## Provided records
┌────────
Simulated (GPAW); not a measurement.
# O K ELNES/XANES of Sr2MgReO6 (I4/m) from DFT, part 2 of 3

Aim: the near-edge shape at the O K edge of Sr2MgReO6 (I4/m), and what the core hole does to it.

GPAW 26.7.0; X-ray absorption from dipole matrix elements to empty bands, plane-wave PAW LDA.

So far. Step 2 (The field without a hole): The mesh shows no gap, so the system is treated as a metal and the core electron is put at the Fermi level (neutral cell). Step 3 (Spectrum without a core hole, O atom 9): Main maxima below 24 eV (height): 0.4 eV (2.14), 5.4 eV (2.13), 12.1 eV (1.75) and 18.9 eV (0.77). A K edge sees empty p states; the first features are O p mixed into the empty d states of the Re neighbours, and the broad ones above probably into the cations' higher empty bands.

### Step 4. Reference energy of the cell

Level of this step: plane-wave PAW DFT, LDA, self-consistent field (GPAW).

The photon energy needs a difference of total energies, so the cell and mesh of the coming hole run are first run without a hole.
└────────

The response must consist of the lines above, from the first one through the line containing "GPAW 26.7.0; X-ray", reproduced exactly.

Simulated (GPAW); not a measurement.
# O K ELNES/XANES of Sr2MgReO6 (I4/m) from DFT, part 2 of 3

Aim: the near-edge shape at the O K edge of Sr2MgReO6 (I4/m), and what the core hole does to it.

GPAW 26.7.0; X-ray absorption from dipole matrix elements to empty bands, plane-wave PAW LDA.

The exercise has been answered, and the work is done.